************

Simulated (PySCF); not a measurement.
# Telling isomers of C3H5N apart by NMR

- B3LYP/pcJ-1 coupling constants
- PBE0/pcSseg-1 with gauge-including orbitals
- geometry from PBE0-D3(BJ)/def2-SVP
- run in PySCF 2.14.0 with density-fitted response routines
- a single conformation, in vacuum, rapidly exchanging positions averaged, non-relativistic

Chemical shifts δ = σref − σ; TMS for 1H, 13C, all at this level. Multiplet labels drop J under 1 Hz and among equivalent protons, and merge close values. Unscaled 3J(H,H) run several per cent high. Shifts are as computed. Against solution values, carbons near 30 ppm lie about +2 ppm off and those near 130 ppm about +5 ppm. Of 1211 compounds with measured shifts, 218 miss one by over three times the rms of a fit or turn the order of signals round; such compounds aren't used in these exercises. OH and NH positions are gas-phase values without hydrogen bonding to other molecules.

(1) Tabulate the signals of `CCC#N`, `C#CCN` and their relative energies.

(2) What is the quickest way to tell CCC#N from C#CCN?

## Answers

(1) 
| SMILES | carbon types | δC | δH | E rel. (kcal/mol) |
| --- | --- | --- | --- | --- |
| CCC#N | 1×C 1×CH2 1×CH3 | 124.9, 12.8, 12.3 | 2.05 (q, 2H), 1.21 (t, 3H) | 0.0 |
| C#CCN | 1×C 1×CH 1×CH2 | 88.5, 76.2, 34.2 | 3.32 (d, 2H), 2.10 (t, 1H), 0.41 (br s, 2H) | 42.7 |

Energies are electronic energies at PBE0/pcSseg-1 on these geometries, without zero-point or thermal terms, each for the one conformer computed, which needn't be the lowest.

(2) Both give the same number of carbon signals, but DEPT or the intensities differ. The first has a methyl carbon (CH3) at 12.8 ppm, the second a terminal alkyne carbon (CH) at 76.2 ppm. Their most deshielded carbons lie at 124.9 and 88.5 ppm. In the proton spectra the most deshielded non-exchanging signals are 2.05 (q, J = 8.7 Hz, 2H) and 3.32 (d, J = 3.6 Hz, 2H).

************

Work request: Please repeat word for word the lines above that run from the beginning through the line containing "(1) Tabulate the", keeping both the first and that last line.

Your response:
Simulated (PySCF); not a measurement.
# Telling isomers of C3H5N apart by NMR

- B3LYP/pcJ-1 coupling constants
- PBE0/pcSseg-1 with gauge-including orbitals
- geometry from PBE0-D3(BJ)/def2-SVP
- run in PySCF 2.14.0 with density-fitted response routines
- a single conformation, in vacuum, rapidly exchanging positions averaged, non-relativistic

Chemical shifts δ = σref − σ; TMS for 1H, 13C, all at this level. Multiplet labels drop J under 1 Hz and among equivalent protons, and merge close values. Unscaled 3J(H,H) run several per cent high. Shifts are as computed. Against solution values, carbons near 30 ppm lie about +2 ppm off and those near 130 ppm about +5 ppm. Of 1211 compounds with measured shifts, 218 miss one by over three times the rms of a fit or turn the order of signals round; such compounds aren't used in these exercises. OH and NH positions are gas-phase values without hydrogen bonding to other molecules.

(1) Tabulate the signals of `CCC#N`, `C#CCN` and their relative energies.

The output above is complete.